━━━ Input data

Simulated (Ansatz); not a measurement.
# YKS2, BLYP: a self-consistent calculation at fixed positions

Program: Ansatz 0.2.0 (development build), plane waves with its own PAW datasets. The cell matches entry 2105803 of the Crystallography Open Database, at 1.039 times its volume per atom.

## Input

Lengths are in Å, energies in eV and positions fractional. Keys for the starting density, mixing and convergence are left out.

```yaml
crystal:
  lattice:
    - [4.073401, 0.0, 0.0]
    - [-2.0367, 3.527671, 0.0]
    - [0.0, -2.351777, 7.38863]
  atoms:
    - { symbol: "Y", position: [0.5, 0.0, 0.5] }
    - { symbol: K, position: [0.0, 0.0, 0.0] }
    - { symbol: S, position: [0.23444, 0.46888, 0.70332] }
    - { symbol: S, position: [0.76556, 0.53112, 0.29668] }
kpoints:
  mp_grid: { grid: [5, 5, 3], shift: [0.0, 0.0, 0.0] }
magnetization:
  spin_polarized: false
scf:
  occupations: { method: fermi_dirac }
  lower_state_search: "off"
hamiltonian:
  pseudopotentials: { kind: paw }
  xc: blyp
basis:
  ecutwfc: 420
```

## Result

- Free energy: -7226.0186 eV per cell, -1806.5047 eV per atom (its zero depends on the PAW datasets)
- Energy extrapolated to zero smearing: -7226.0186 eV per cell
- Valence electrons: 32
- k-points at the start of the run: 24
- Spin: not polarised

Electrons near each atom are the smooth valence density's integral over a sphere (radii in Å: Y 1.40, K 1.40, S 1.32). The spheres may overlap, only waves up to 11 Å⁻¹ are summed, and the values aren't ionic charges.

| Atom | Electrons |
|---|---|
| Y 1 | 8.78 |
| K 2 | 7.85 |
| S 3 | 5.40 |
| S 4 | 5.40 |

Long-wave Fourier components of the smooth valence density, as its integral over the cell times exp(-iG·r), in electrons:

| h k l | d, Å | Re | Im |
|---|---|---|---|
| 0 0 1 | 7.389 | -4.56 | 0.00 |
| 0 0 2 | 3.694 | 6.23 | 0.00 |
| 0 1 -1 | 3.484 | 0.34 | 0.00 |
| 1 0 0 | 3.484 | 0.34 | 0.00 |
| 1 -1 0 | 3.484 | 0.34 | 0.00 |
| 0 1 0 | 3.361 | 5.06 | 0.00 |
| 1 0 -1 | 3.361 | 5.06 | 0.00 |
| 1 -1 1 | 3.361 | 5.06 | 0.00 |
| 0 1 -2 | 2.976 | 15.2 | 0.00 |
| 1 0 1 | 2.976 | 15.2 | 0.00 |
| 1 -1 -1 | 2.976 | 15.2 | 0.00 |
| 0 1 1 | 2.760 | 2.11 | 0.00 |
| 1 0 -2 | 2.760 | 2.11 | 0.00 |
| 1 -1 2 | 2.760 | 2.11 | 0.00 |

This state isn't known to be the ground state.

━━━━━━

• **Work item**:
Each line from the first line of the listing through the line containing "- Spin: not polarised" must be set down exactly; no other line belongs in the answer.

• **Task result**:
Simulated (Ansatz); not a measurement.
# YKS2, BLYP: a self-consistent calculation at fixed positions

Program: Ansatz 0.2.0 (development build), plane waves with its own PAW datasets. The cell matches entry 2105803 of the Crystallography Open Database, at 1.039 times its volume per atom.

## Input

Lengths are in Å, energies in eV and positions fractional. Keys for the starting density, mixing and convergence are left out.

```yaml
crystal:
  lattice:
    - [4.073401, 0.0, 0.0]
    - [-2.0367, 3.527671, 0.0]
    - [0.0, -2.351777, 7.38863]
  atoms:
    - { symbol: "Y", position: [0.5, 0.0, 0.5] }
    - { symbol: K, position: [0.0, 0.0, 0.0] }
    - { symbol: S, position: [0.23444, 0.46888, 0.70332] }
    - { symbol: S, position: [0.76556, 0.53112, 0.29668] }
kpoints:
  mp_grid: { grid: [5, 5, 3], shift: [0.0, 0.0, 0.0] }
magnetization:
  spin_polarized: false
scf:
  occupations: { method: fermi_dirac }
  lower_state_search: "off"
hamiltonian:
  pseudopotentials: { kind: paw }
  xc: blyp
basis:
  ecutwfc: 420
```

## Result

- Free energy: -7226.0186 eV per cell, -1806.5047 eV per atom (its zero depends on the PAW datasets)
- Energy extrapolated to zero smearing: -7226.0186 eV per cell
- Valence electrons: 32
- k-points at the start of the run: 24
- Spin: not polarised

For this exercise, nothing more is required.